§ Data records
- - - - - - -

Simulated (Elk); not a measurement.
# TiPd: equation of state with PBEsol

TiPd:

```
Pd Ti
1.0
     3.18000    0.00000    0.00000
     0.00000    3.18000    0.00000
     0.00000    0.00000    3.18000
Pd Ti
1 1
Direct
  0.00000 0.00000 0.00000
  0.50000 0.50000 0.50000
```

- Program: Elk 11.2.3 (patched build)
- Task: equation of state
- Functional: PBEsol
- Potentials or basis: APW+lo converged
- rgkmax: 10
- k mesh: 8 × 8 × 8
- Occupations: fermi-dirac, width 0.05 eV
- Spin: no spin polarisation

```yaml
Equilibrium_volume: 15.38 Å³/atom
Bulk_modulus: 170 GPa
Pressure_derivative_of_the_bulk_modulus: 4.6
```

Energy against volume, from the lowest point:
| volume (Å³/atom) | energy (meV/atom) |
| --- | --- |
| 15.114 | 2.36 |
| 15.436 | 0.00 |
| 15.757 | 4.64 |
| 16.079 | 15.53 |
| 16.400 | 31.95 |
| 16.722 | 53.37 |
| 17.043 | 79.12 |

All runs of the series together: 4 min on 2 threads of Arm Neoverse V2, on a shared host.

- - - - - - -

§ Activity
Set down the full listing a second time, exactly as given.

§ Your response
Simulated (Elk); not a measurement.
# TiPd: equation of state with PBEsol

TiPd:

```
Pd Ti
1.0
     3.18000    0.00000    0.00000
     0.00000    3.18000    0.00000
     0.00000    0.00000    3.18000
Pd Ti
1 1
Direct
  0.00000 0.00000 0.00000
  0.50000 0.50000 0.50000
```

- Program: Elk 11.2.3 (patched build)
- Task: equation of state
- Functional: PBEsol
- Potentials or basis: APW+lo converged
- rgkmax: 10
- k mesh: 8 × 8 × 8
- Occupations: fermi-dirac, width 0.05 eV
- Spin: no spin polarisation

```yaml
Equilibrium_volume: 15.38 Å³/atom
Bulk_modulus: 170 GPa
Pressure_derivative_of_the_bulk_modulus: 4.6
```

Energy against volume, from the lowest point:
| volume (Å³/atom) | energy (meV/atom) |
| --- | --- |
| 15.114 | 2.36 |
| 15.436 | 0.00 |
| 15.757 | 4.64 |
| 16.079 | 15.53 |
| 16.400 | 31.95 |
| 16.722 | 53.37 |
| 17.043 | 79.12 |

All runs of the series together: 4 min on 2 threads of Arm Neoverse V2, on a shared host.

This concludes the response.